__WORK ITEM__.
Starting with the line containing "Answer: A gap of 0.39 eV." and going on through the line containing "The workflow started", return the lines of the data below exactly, and only those.

*** Opening EXCERPTED RECORDS ***

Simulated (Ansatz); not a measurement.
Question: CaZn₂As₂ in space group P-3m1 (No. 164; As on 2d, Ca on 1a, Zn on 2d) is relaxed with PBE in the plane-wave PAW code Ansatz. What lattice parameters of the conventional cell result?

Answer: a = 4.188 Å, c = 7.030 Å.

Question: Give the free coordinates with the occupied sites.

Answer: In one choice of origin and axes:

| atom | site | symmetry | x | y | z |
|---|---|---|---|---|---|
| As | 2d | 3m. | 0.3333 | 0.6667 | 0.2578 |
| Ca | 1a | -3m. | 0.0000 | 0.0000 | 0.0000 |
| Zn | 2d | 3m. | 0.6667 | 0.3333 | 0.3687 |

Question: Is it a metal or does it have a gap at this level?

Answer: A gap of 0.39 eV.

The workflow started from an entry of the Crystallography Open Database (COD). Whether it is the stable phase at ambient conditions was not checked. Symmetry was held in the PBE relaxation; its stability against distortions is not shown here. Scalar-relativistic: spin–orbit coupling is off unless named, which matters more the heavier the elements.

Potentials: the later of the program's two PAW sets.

*** Closing EXCERPTED RECORDS ***

__RESPONSE BOX__.
Answer: A gap of 0.39 eV.

The workflow started from an entry of the Crystallography Open Database (COD). Whether it is the stable phase at ambient conditions was not checked. Symmetry was held in the PBE relaxation; its stability against distortions is not shown here. Scalar-relativistic: spin–orbit coupling is off unless named, which matters more the heavier the elements.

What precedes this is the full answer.